## Brief
Below are the entries; give again exactly the lines from the one mentioning "# Al2Os (I4/mmm): from" through the one mentioning "Problem. What moduli", inclusive.

## Records provided
------------------------------------------------------------------------

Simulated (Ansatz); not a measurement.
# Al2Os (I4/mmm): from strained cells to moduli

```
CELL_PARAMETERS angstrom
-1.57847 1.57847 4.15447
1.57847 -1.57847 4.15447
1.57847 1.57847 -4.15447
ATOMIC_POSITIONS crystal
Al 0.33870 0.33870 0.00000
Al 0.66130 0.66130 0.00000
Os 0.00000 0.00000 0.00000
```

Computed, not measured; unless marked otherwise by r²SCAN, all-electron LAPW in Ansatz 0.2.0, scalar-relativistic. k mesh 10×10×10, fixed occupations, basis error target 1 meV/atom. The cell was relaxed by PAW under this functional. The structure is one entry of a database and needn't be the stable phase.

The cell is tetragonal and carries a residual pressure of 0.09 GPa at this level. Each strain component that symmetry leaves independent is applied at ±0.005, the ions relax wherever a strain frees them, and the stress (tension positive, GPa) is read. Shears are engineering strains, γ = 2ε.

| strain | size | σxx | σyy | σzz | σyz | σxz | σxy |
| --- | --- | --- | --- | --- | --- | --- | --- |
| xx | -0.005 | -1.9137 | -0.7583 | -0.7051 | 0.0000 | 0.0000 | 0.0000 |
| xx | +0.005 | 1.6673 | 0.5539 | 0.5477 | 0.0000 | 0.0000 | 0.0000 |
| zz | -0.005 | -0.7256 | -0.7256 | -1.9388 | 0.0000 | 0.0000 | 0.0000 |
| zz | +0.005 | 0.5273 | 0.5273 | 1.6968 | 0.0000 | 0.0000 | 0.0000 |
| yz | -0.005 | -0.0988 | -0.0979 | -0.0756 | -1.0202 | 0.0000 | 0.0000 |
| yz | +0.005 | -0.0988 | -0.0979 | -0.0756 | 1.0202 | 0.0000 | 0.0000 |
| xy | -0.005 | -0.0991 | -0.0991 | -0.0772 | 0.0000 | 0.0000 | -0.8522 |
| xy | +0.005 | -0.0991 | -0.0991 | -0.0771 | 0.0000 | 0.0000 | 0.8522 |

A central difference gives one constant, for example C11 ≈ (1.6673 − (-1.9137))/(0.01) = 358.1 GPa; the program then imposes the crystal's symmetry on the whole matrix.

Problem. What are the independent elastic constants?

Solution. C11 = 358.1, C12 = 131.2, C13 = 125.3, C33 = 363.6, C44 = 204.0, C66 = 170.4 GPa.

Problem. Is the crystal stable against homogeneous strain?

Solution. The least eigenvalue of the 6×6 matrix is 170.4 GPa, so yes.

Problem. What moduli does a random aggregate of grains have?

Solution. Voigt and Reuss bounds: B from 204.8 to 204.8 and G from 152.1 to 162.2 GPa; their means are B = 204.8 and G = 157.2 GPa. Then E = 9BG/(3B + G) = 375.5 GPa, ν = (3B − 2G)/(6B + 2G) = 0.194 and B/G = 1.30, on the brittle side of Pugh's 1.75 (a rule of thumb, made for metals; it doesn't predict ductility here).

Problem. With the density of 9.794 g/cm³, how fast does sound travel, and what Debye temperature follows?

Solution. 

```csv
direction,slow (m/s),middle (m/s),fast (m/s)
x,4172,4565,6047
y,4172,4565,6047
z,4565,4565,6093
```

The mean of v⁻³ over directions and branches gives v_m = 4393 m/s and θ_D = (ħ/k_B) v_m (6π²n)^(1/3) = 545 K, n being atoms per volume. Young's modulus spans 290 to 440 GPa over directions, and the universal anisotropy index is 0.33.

------------------------------------------------------------------------

## Expected answer
# Al2Os (I4/mmm): from strained cells to moduli

```
CELL_PARAMETERS angstrom
-1.57847 1.57847 4.15447
1.57847 -1.57847 4.15447
1.57847 1.57847 -4.15447
ATOMIC_POSITIONS crystal
Al 0.33870 0.33870 0.00000
Al 0.66130 0.66130 0.00000
Os 0.00000 0.00000 0.00000
```

Computed, not measured; unless marked otherwise by r²SCAN, all-electron LAPW in Ansatz 0.2.0, scalar-relativistic. k mesh 10×10×10, fixed occupations, basis error target 1 meV/atom. The cell was relaxed by PAW under this functional. The structure is one entry of a database and needn't be the stable phase.

The cell is tetragonal and carries a residual pressure of 0.09 GPa at this level. Each strain component that symmetry leaves independent is applied at ±0.005, the ions relax wherever a strain frees them, and the stress (tension positive, GPa) is read. Shears are engineering strains, γ = 2ε.

| strain | size | σxx | σyy | σzz | σyz | σxz | σxy |
| --- | --- | --- | --- | --- | --- | --- | --- |
| xx | -0.005 | -1.9137 | -0.7583 | -0.7051 | 0.0000 | 0.0000 | 0.0000 |
| xx | +0.005 | 1.6673 | 0.5539 | 0.5477 | 0.0000 | 0.0000 | 0.0000 |
| zz | -0.005 | -0.7256 | -0.7256 | -1.9388 | 0.0000 | 0.0000 | 0.0000 |
| zz | +0.005 | 0.5273 | 0.5273 | 1.6968 | 0.0000 | 0.0000 | 0.0000 |
| yz | -0.005 | -0.0988 | -0.0979 | -0.0756 | -1.0202 | 0.0000 | 0.0000 |
| yz | +0.005 | -0.0988 | -0.0979 | -0.0756 | 1.0202 | 0.0000 | 0.0000 |
| xy | -0.005 | -0.0991 | -0.0991 | -0.0772 | 0.0000 | 0.0000 | -0.8522 |
| xy | +0.005 | -0.0991 | -0.0991 | -0.0771 | 0.0000 | 0.0000 | 0.8522 |

A central difference gives one constant, for example C11 ≈ (1.6673 − (-1.9137))/(0.01) = 358.1 GPa; the program then imposes the crystal's symmetry on the whole matrix.

Problem. What are the independent elastic constants?

Solution. C11 = 358.1, C12 = 131.2, C13 = 125.3, C33 = 363.6, C44 = 204.0, C66 = 170.4 GPa.

Problem. Is the crystal stable against homogeneous strain?

Solution. The least eigenvalue of the 6×6 matrix is 170.4 GPa, so yes.

Problem. What moduli does a random aggregate of grains have?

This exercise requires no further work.